--- Provided information Enclosed Below ---

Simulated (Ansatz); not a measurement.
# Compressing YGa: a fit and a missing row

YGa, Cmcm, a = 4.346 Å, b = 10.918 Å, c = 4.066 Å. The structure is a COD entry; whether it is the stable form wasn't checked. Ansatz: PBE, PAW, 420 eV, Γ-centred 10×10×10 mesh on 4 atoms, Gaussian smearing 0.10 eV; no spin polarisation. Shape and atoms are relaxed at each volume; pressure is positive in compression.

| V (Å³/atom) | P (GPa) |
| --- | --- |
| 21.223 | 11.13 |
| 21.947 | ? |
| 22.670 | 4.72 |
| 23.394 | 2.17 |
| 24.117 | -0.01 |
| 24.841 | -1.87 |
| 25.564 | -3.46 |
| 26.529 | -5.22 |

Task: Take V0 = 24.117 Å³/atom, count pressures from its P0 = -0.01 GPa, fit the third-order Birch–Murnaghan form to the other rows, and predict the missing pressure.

--- End of Enclosed Provided information ---

● Assignment:
Everything from the first line above up to and including the line that contains "26.529 | -5.22 |" should be printed exactly; please print only that.

● Written answer:
Simulated (Ansatz); not a measurement.
# Compressing YGa: a fit and a missing row

YGa, Cmcm, a = 4.346 Å, b = 10.918 Å, c = 4.066 Å. The structure is a COD entry; whether it is the stable form wasn't checked. Ansatz: PBE, PAW, 420 eV, Γ-centred 10×10×10 mesh on 4 atoms, Gaussian smearing 0.10 eV; no spin polarisation. Shape and atoms are relaxed at each volume; pressure is positive in compression.

| V (Å³/atom) | P (GPa) |
| --- | --- |
| 21.223 | 11.13 |
| 21.947 | ? |
| 22.670 | 4.72 |
| 23.394 | 2.17 |
| 24.117 | -0.01 |
| 24.841 | -1.87 |
| 25.564 | -3.46 |
| 26.529 | -5.22 |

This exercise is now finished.